------ Records shown
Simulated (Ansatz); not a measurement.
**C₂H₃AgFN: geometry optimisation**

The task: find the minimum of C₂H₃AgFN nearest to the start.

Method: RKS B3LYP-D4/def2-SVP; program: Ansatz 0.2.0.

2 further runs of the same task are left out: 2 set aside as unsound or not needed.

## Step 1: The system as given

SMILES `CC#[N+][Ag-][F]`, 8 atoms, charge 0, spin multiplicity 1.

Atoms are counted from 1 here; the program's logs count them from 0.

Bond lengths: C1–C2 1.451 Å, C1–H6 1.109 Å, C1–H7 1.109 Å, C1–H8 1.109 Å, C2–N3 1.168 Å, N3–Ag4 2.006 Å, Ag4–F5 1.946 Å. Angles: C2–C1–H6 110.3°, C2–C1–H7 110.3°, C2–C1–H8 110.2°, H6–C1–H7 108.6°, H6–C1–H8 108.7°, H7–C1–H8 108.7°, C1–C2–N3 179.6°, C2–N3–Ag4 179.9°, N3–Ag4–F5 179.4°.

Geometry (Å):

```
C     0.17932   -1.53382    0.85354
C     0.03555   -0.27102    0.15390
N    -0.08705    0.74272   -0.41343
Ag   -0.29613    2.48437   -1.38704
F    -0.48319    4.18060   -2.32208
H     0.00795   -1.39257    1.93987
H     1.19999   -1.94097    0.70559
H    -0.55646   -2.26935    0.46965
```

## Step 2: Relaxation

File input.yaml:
------------

* Activity: Using the data above, reproduce exactly the lines from the line that contains "2 further runs" through the line that contains "Atoms are counted", including both.

* Exercise response:
2 further runs of the same task are left out: 2 set aside as unsound or not needed.

## Step 1: The system as given

SMILES `CC#[N+][Ag-][F]`, 8 atoms, charge 0, spin multiplicity 1.

Atoms are counted from 1 here; the program's logs count them from 0.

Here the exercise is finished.